_WORK INSTRUCTION_
Output everything in the listing exactly.

_ENTRIES PROVIDED_
>>>>>
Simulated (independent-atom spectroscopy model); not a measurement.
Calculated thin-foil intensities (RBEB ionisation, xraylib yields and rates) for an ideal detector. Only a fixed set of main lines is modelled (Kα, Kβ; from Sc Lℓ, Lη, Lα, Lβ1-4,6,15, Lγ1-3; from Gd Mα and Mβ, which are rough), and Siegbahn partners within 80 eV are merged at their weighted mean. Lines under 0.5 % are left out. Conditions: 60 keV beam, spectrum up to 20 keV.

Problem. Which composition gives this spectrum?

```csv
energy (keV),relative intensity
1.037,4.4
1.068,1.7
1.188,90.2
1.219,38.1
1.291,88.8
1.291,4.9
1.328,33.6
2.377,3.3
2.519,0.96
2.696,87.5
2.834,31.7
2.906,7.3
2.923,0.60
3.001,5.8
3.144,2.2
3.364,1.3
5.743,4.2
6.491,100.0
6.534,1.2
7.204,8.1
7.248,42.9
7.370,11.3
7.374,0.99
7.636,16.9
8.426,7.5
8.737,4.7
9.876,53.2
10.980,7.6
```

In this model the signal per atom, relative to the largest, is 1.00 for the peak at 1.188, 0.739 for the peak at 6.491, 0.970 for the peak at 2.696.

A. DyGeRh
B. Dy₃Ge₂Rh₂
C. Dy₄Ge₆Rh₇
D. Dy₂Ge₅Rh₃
<<<<<

_TASK OUTPUT_
Simulated (independent-atom spectroscopy model); not a measurement.
Calculated thin-foil intensities (RBEB ionisation, xraylib yields and rates) for an ideal detector. Only a fixed set of main lines is modelled (Kα, Kβ; from Sc Lℓ, Lη, Lα, Lβ1-4,6,15, Lγ1-3; from Gd Mα and Mβ, which are rough), and Siegbahn partners within 80 eV are merged at their weighted mean. Lines under 0.5 % are left out. Conditions: 60 keV beam, spectrum up to 20 keV.

Problem. Which composition gives this spectrum?

```csv
energy (keV),relative intensity
1.037,4.4
1.068,1.7
1.188,90.2
1.219,38.1
1.291,88.8
1.291,4.9
1.328,33.6
2.377,3.3
2.519,0.96
2.696,87.5
2.834,31.7
2.906,7.3
2.923,0.60
3.001,5.8
3.144,2.2
3.364,1.3
5.743,4.2
6.491,100.0
6.534,1.2
7.204,8.1
7.248,42.9
7.370,11.3
7.374,0.99
7.636,16.9
8.426,7.5
8.737,4.7
9.876,53.2
10.980,7.6
```

In this model the signal per atom, relative to the largest, is 1.00 for the peak at 1.188, 0.739 for the peak at 6.491, 0.970 for the peak at 2.696.

A. DyGeRh
B. Dy₃Ge₂Rh₂
C. Dy₄Ge₆Rh₇
D. Dy₂Ge₅Rh₃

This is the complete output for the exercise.